▸ **Records provided**:
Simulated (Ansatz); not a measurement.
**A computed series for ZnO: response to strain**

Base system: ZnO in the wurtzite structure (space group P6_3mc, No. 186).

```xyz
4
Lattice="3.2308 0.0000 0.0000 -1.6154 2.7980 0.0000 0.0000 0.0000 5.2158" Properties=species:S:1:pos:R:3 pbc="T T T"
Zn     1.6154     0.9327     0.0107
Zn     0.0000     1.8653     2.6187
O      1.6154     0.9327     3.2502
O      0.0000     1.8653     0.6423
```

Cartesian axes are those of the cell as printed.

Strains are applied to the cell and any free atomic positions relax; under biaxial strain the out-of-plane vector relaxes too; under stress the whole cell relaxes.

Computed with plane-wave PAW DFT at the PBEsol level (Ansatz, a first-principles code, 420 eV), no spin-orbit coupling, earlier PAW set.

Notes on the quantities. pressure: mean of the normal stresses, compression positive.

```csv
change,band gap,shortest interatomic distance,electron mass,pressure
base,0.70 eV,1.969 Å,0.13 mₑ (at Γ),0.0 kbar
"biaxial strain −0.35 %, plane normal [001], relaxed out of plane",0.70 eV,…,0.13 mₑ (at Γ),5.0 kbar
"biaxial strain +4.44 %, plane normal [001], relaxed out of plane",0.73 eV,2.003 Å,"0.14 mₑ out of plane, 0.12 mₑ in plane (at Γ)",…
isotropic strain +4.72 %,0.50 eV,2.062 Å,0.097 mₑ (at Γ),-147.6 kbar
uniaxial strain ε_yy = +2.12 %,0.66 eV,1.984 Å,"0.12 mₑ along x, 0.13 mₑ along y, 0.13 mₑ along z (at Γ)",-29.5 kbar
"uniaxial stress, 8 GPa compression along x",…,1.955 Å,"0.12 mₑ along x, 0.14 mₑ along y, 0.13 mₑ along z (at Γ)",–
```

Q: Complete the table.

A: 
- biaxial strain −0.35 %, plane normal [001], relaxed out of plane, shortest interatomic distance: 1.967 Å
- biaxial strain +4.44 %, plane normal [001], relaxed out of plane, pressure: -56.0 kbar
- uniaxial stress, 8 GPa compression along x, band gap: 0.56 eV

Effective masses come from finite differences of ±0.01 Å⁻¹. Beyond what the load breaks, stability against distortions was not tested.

▸ **Exercise**: From the first line of the records through the line with "Cartesian axes are", retype everything word for word, including both ends.

▸ **Response area**:
Simulated (Ansatz); not a measurement.
**A computed series for ZnO: response to strain**

Base system: ZnO in the wurtzite structure (space group P6_3mc, No. 186).

```xyz
4
Lattice="3.2308 0.0000 0.0000 -1.6154 2.7980 0.0000 0.0000 0.0000 5.2158" Properties=species:S:1:pos:R:3 pbc="T T T"
Zn     1.6154     0.9327     0.0107
Zn     0.0000     1.8653     2.6187
O      1.6154     0.9327     3.2502
O      0.0000     1.8653     0.6423
```

Cartesian axes are those of the cell as printed.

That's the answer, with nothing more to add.